When you reach the records, transcribe all of them exactly.

━━━━━━━━━━━━━━━━━━━━
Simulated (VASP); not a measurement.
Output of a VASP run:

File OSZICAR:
━━━━━━━━━━━━━━━━━━━━

Exercise response -
Simulated (VASP); not a measurement.
Output of a VASP run:

File OSZICAR:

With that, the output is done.